[Exercise] The listing below is to be reproduced in full, character for character.

——
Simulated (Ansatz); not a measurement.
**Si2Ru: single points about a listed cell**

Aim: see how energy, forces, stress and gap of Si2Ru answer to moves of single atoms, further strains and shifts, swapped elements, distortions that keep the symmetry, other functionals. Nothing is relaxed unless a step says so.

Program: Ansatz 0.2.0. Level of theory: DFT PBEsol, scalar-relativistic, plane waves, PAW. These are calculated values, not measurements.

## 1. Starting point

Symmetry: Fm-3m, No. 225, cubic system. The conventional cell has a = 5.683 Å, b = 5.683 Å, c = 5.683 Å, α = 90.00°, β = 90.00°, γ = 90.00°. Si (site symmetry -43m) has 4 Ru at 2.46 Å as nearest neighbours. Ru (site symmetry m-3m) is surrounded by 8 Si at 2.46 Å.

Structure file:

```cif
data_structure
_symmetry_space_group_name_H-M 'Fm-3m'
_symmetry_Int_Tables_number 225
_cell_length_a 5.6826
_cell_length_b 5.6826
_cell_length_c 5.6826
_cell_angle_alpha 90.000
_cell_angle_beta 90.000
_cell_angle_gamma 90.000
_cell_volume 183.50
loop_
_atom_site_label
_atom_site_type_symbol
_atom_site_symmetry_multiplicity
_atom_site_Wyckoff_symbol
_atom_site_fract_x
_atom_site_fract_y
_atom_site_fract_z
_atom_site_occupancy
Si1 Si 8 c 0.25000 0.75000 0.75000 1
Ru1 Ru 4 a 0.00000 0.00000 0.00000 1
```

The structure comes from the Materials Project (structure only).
——

[Problem solution]
Simulated (Ansatz); not a measurement.
**Si2Ru: single points about a listed cell**

Aim: see how energy, forces, stress and gap of Si2Ru answer to moves of single atoms, further strains and shifts, swapped elements, distortions that keep the symmetry, other functionals. Nothing is relaxed unless a step says so.

Program: Ansatz 0.2.0. Level of theory: DFT PBEsol, scalar-relativistic, plane waves, PAW. These are calculated values, not measurements.

## 1. Starting point

Symmetry: Fm-3m, No. 225, cubic system. The conventional cell has a = 5.683 Å, b = 5.683 Å, c = 5.683 Å, α = 90.00°, β = 90.00°, γ = 90.00°. Si (site symmetry -43m) has 4 Ru at 2.46 Å as nearest neighbours. Ru (site symmetry m-3m) is surrounded by 8 Si at 2.46 Å.

Structure file:

```cif
data_structure
_symmetry_space_group_name_H-M 'Fm-3m'
_symmetry_Int_Tables_number 225
_cell_length_a 5.6826
_cell_length_b 5.6826
_cell_length_c 5.6826
_cell_angle_alpha 90.000
_cell_angle_beta 90.000
_cell_angle_gamma 90.000
_cell_volume 183.50
loop_
_atom_site_label
_atom_site_type_symbol
_atom_site_symmetry_multiplicity
_atom_site_Wyckoff_symbol
_atom_site_fract_x
_atom_site_fract_y
_atom_site_fract_z
_atom_site_occupancy
Si1 Si 8 c 0.25000 0.75000 0.75000 1
Ru1 Ru 4 a 0.00000 0.00000 0.00000 1
```

The structure comes from the Materials Project (structure only).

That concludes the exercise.